__DATA RECORDS__.
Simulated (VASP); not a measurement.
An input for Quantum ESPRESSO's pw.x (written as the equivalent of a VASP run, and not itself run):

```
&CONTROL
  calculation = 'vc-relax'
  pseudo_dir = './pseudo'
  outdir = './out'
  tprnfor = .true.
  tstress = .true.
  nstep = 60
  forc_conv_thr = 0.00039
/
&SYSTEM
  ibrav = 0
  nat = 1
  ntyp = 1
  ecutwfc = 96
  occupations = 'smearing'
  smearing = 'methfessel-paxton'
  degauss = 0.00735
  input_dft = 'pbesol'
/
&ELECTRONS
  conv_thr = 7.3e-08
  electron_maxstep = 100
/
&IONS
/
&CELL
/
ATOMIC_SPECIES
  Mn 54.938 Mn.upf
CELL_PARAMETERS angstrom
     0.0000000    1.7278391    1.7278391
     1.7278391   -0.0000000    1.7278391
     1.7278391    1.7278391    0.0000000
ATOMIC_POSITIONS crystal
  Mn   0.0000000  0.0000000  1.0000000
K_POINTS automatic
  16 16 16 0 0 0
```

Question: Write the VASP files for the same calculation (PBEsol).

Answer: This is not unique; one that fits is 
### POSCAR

__REQUIREMENT__. Go through the listing above and set down each line exactly as it stands.

__REPLY__.
Simulated (VASP); not a measurement.
An input for Quantum ESPRESSO's pw.x (written as the equivalent of a VASP run, and not itself run):

```
&CONTROL
  calculation = 'vc-relax'
  pseudo_dir = './pseudo'
  outdir = './out'
  tprnfor = .true.
  tstress = .true.
  nstep = 60
  forc_conv_thr = 0.00039
/
&SYSTEM
  ibrav = 0
  nat = 1
  ntyp = 1
  ecutwfc = 96
  occupations = 'smearing'
  smearing = 'methfessel-paxton'
  degauss = 0.00735
  input_dft = 'pbesol'
/
&ELECTRONS
  conv_thr = 7.3e-08
  electron_maxstep = 100
/
&IONS
/
&CELL
/
ATOMIC_SPECIES
  Mn 54.938 Mn.upf
CELL_PARAMETERS angstrom
     0.0000000    1.7278391    1.7278391
     1.7278391   -0.0000000    1.7278391
     1.7278391    1.7278391    0.0000000
ATOMIC_POSITIONS crystal
  Mn   0.0000000  0.0000000  1.0000000
K_POINTS automatic
  16 16 16 0 0 0
```

Question: Write the VASP files for the same calculation (PBEsol).

Answer: This is not unique; one that fits is 
### POSCAR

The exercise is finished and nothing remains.